Given data —
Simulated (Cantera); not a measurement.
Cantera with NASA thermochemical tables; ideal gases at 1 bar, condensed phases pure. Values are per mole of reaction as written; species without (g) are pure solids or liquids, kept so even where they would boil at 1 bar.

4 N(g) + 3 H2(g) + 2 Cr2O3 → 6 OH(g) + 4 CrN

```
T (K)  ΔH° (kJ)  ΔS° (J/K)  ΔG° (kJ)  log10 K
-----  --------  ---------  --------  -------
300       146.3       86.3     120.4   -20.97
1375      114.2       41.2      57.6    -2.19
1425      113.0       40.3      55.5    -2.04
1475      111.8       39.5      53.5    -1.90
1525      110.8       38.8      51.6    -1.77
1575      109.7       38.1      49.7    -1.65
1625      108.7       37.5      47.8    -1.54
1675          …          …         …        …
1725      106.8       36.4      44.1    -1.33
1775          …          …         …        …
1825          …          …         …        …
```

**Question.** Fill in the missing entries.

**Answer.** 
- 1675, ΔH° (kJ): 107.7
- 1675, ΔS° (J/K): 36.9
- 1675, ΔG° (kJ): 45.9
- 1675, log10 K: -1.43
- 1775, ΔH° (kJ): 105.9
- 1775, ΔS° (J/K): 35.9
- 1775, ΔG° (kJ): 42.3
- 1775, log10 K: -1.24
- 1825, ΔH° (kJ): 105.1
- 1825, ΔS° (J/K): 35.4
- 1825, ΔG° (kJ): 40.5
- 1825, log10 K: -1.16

Assignment — Everything above from the line containing "- 1775, ΔS° (J/K): 35.9" through the line containing "- 1825, ΔG° (kJ): 40.5" must be copied exactly. Nothing outside that range belongs in the answer.

Your solution —
- 1775, ΔS° (J/K): 35.9
- 1775, ΔG° (kJ): 42.3
- 1775, log10 K: -1.24
- 1825, ΔH° (kJ): 105.1
- 1825, ΔS° (J/K): 35.4
- 1825, ΔG° (kJ): 40.5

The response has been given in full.